▶ Requirement: Reproduce the data below line by line, from its first line to the line with "### 1. Spin contrast", both included, and nothing past that point.

─── Dataset content

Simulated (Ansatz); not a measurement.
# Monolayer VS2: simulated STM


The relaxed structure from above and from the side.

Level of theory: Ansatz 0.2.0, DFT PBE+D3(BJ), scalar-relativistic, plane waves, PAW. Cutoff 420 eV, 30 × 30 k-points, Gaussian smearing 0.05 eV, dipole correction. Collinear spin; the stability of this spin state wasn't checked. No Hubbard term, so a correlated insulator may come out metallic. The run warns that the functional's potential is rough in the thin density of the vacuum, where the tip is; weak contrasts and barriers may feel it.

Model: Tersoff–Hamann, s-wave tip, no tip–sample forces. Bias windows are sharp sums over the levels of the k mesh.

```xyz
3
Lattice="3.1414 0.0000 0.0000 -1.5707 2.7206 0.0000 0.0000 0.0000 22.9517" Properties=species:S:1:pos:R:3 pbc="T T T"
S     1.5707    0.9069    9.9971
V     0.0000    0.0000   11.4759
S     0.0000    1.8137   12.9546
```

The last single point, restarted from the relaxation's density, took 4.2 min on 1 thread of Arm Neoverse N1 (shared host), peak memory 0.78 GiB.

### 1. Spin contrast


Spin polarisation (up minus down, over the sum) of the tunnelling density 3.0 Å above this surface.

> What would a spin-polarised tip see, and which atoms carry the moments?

──────

▶ Task result:
Simulated (Ansatz); not a measurement.
# Monolayer VS2: simulated STM


The relaxed structure from above and from the side.

Level of theory: Ansatz 0.2.0, DFT PBE+D3(BJ), scalar-relativistic, plane waves, PAW. Cutoff 420 eV, 30 × 30 k-points, Gaussian smearing 0.05 eV, dipole correction. Collinear spin; the stability of this spin state wasn't checked. No Hubbard term, so a correlated insulator may come out metallic. The run warns that the functional's potential is rough in the thin density of the vacuum, where the tip is; weak contrasts and barriers may feel it.

Model: Tersoff–Hamann, s-wave tip, no tip–sample forces. Bias windows are sharp sums over the levels of the k mesh.

```xyz
3
Lattice="3.1414 0.0000 0.0000 -1.5707 2.7206 0.0000 0.0000 0.0000 22.9517" Properties=species:S:1:pos:R:3 pbc="T T T"
S     1.5707    0.9069    9.9971
V     0.0000    0.0000   11.4759
S     0.0000    1.8137   12.9546
```

The last single point, restarted from the relaxation's density, took 4.2 min on 1 thread of Arm Neoverse N1 (shared host), peak memory 0.78 GiB.

### 1. Spin contrast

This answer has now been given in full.